**BRIEF**: Print, exactly as they stand, the lines from the start of the listing to the line containing "Electrons near each", inclusive.

━━ MATERIAL PROVIDED ━━

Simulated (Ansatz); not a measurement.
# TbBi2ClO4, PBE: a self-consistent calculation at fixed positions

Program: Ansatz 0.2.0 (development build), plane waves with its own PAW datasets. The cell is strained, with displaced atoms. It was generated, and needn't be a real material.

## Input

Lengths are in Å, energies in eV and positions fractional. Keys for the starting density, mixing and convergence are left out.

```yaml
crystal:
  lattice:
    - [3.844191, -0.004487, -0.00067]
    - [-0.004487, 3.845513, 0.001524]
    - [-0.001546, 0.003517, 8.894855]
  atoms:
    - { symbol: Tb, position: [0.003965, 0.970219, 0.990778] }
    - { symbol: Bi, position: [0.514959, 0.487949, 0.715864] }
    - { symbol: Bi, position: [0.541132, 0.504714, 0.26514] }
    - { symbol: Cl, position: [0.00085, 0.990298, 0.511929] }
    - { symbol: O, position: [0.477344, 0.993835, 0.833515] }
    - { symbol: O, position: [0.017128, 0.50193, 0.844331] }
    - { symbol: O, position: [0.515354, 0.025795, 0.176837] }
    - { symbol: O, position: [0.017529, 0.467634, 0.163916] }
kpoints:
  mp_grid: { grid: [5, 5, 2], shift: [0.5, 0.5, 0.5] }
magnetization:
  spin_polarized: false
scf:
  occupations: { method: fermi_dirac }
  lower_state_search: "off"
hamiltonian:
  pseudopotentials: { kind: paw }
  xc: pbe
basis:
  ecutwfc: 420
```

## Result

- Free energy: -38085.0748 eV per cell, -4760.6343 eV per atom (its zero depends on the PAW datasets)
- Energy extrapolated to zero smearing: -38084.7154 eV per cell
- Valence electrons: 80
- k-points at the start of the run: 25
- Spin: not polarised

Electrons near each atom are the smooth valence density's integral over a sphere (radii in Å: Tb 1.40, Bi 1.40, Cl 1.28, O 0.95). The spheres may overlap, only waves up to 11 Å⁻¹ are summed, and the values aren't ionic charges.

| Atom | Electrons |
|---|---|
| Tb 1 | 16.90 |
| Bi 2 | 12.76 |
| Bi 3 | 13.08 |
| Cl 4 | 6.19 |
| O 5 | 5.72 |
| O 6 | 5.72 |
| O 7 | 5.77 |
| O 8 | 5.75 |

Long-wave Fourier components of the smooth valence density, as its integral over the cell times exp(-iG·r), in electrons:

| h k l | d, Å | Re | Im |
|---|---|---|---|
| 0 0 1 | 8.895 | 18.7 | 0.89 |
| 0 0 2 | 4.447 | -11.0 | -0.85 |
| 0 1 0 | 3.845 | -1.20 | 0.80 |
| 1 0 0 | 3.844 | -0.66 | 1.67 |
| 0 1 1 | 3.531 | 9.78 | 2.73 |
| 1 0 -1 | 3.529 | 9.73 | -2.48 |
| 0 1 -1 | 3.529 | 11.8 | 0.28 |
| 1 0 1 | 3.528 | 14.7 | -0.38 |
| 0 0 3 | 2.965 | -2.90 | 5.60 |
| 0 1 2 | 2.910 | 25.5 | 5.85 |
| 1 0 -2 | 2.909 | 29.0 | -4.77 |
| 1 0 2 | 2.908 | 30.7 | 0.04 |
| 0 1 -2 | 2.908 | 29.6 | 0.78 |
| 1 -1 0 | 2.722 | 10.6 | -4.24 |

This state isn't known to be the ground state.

━━━

**EXERCISE SOLUTION**:
Simulated (Ansatz); not a measurement.
# TbBi2ClO4, PBE: a self-consistent calculation at fixed positions

Program: Ansatz 0.2.0 (development build), plane waves with its own PAW datasets. The cell is strained, with displaced atoms. It was generated, and needn't be a real material.

## Input

Lengths are in Å, energies in eV and positions fractional. Keys for the starting density, mixing and convergence are left out.

```yaml
crystal:
  lattice:
    - [3.844191, -0.004487, -0.00067]
    - [-0.004487, 3.845513, 0.001524]
    - [-0.001546, 0.003517, 8.894855]
  atoms:
    - { symbol: Tb, position: [0.003965, 0.970219, 0.990778] }
    - { symbol: Bi, position: [0.514959, 0.487949, 0.715864] }
    - { symbol: Bi, position: [0.541132, 0.504714, 0.26514] }
    - { symbol: Cl, position: [0.00085, 0.990298, 0.511929] }
    - { symbol: O, position: [0.477344, 0.993835, 0.833515] }
    - { symbol: O, position: [0.017128, 0.50193, 0.844331] }
    - { symbol: O, position: [0.515354, 0.025795, 0.176837] }
    - { symbol: O, position: [0.017529, 0.467634, 0.163916] }
kpoints:
  mp_grid: { grid: [5, 5, 2], shift: [0.5, 0.5, 0.5] }
magnetization:
  spin_polarized: false
scf:
  occupations: { method: fermi_dirac }
  lower_state_search: "off"
hamiltonian:
  pseudopotentials: { kind: paw }
  xc: pbe
basis:
  ecutwfc: 420
```

## Result

- Free energy: -38085.0748 eV per cell, -4760.6343 eV per atom (its zero depends on the PAW datasets)
- Energy extrapolated to zero smearing: -38084.7154 eV per cell
- Valence electrons: 80
- k-points at the start of the run: 25
- Spin: not polarised

Electrons near each atom are the smooth valence density's integral over a sphere (radii in Å: Tb 1.40, Bi 1.40, Cl 1.28, O 0.95). The spheres may overlap, only waves up to 11 Å⁻¹ are summed, and the values aren't ionic charges.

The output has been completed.